Work task: Give back exactly the lines from the start of the listing to the line containing "Atom | Electrons |", inclusive, and nothing beyond them.

Information given:
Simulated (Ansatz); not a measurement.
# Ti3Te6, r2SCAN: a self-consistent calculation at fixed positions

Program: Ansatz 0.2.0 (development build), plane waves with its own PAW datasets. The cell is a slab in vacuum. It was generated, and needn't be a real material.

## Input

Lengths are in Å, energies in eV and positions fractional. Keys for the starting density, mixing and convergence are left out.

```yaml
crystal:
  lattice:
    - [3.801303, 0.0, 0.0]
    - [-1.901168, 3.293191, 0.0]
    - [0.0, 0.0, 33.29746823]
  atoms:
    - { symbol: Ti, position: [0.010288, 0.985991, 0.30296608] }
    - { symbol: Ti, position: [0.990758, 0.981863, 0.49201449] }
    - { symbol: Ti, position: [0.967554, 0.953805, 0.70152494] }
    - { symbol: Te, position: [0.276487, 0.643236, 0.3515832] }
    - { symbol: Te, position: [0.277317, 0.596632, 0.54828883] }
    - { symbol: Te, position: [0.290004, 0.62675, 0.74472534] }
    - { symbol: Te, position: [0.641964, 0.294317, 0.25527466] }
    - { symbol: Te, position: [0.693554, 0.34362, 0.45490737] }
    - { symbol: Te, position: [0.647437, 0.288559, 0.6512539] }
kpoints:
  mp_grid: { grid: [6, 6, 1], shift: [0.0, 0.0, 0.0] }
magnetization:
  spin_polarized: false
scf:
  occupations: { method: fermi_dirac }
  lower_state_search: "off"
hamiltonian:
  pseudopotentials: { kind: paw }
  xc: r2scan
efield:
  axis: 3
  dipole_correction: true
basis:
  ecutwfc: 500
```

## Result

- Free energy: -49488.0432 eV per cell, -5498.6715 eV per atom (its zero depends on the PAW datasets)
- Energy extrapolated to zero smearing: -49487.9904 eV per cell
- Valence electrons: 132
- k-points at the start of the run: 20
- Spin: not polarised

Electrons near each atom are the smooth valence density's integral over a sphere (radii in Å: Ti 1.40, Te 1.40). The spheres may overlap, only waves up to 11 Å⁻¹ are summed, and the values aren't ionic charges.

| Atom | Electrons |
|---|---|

Exercise result:
Simulated (Ansatz); not a measurement.
# Ti3Te6, r2SCAN: a self-consistent calculation at fixed positions

Program: Ansatz 0.2.0 (development build), plane waves with its own PAW datasets. The cell is a slab in vacuum. It was generated, and needn't be a real material.

## Input

Lengths are in Å, energies in eV and positions fractional. Keys for the starting density, mixing and convergence are left out.

```yaml
crystal:
  lattice:
    - [3.801303, 0.0, 0.0]
    - [-1.901168, 3.293191, 0.0]
    - [0.0, 0.0, 33.29746823]
  atoms:
    - { symbol: Ti, position: [0.010288, 0.985991, 0.30296608] }
    - { symbol: Ti, position: [0.990758, 0.981863, 0.49201449] }
    - { symbol: Ti, position: [0.967554, 0.953805, 0.70152494] }
    - { symbol: Te, position: [0.276487, 0.643236, 0.3515832] }
    - { symbol: Te, position: [0.277317, 0.596632, 0.54828883] }
    - { symbol: Te, position: [0.290004, 0.62675, 0.74472534] }
    - { symbol: Te, position: [0.641964, 0.294317, 0.25527466] }
    - { symbol: Te, position: [0.693554, 0.34362, 0.45490737] }
    - { symbol: Te, position: [0.647437, 0.288559, 0.6512539] }
kpoints:
  mp_grid: { grid: [6, 6, 1], shift: [0.0, 0.0, 0.0] }
magnetization:
  spin_polarized: false
scf:
  occupations: { method: fermi_dirac }
  lower_state_search: "off"
hamiltonian:
  pseudopotentials: { kind: paw }
  xc: r2scan
efield:
  axis: 3
  dipole_correction: true
basis:
  ecutwfc: 500
```

## Result

- Free energy: -49488.0432 eV per cell, -5498.6715 eV per atom (its zero depends on the PAW datasets)
- Energy extrapolated to zero smearing: -49487.9904 eV per cell
- Valence electrons: 132
- k-points at the start of the run: 20
- Spin: not polarised

Electrons near each atom are the smooth valence density's integral over a sphere (radii in Å: Ti 1.40, Te 1.40). The spheres may overlap, only waves up to 11 Å⁻¹ are summed, and the values aren't ionic charges.

| Atom | Electrons |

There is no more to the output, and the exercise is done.